[Start of Attachment]

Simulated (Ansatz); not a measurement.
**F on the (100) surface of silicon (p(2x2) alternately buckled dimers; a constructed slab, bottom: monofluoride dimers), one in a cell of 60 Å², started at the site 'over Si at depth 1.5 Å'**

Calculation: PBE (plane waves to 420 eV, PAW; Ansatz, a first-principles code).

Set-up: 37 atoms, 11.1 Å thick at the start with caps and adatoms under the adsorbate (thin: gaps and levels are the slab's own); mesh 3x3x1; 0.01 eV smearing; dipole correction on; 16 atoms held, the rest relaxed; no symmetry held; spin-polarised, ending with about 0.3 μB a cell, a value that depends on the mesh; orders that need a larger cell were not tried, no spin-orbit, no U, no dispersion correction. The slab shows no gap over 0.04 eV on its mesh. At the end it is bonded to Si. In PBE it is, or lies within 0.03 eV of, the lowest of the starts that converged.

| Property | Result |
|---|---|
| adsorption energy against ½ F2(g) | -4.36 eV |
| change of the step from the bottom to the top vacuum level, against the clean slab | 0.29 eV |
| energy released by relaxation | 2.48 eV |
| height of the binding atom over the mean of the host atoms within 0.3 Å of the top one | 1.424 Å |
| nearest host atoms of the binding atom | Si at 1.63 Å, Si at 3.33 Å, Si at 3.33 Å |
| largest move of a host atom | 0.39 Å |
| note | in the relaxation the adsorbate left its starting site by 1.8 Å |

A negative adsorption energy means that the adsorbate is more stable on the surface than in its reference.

[End of Attachment]

#### [Brief]
Only the lines from the first line of the records through the line containing "Calculation: PBE (plane" should be repeated, exactly as they appear.

#### [Written response]
Simulated (Ansatz); not a measurement.
**F on the (100) surface of silicon (p(2x2) alternately buckled dimers; a constructed slab, bottom: monofluoride dimers), one in a cell of 60 Å², started at the site 'over Si at depth 1.5 Å'**

Calculation: PBE (plane waves to 420 eV, PAW; Ansatz, a first-principles code).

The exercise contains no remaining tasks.